WORK ITEM
Every record listed below should be copied exactly.

DATA EXTRACT
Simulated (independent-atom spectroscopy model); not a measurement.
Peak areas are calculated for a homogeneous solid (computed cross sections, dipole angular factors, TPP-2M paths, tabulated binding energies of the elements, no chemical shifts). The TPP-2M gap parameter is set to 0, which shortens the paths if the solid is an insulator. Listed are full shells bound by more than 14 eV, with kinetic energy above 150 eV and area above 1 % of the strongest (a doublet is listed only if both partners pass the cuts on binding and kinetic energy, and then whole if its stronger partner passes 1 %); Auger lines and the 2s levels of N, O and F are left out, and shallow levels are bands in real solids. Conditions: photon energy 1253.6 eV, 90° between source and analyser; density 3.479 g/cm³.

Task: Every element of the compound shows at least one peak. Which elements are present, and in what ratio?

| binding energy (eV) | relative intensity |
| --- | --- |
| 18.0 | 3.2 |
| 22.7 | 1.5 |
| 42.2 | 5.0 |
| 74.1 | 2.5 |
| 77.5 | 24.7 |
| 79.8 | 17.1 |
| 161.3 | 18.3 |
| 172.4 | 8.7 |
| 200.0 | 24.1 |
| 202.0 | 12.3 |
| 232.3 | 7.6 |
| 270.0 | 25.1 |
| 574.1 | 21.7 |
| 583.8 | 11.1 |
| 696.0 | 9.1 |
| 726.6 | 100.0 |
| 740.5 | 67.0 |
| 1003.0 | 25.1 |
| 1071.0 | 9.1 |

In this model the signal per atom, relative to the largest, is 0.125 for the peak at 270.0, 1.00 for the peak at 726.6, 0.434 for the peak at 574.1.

YOUR SOLUTION
Simulated (independent-atom spectroscopy model); not a measurement.
Peak areas are calculated for a homogeneous solid (computed cross sections, dipole angular factors, TPP-2M paths, tabulated binding energies of the elements, no chemical shifts). The TPP-2M gap parameter is set to 0, which shortens the paths if the solid is an insulator. Listed are full shells bound by more than 14 eV, with kinetic energy above 150 eV and area above 1 % of the strongest (a doublet is listed only if both partners pass the cuts on binding and kinetic energy, and then whole if its stronger partner passes 1 %); Auger lines and the 2s levels of N, O and F are left out, and shallow levels are bands in real solids. Conditions: photon energy 1253.6 eV, 90° between source and analyser; density 3.479 g/cm³.

Task: Every element of the compound shows at least one peak. Which elements are present, and in what ratio?

| binding energy (eV) | relative intensity |
| --- | --- |
| 18.0 | 3.2 |
| 22.7 | 1.5 |
| 42.2 | 5.0 |
| 74.1 | 2.5 |
| 77.5 | 24.7 |
| 79.8 | 17.1 |
| 161.3 | 18.3 |
| 172.4 | 8.7 |
| 200.0 | 24.1 |
| 202.0 | 12.3 |
| 232.3 | 7.6 |
| 270.0 | 25.1 |
| 574.1 | 21.7 |
| 583.8 | 11.1 |
| 696.0 | 9.1 |
| 726.6 | 100.0 |
| 740.5 | 67.0 |
| 1003.0 | 25.1 |
| 1071.0 | 9.1 |

In this model the signal per atom, relative to the largest, is 0.125 for the peak at 270.0, 1.00 for the peak at 726.6, 0.434 for the peak at 574.1.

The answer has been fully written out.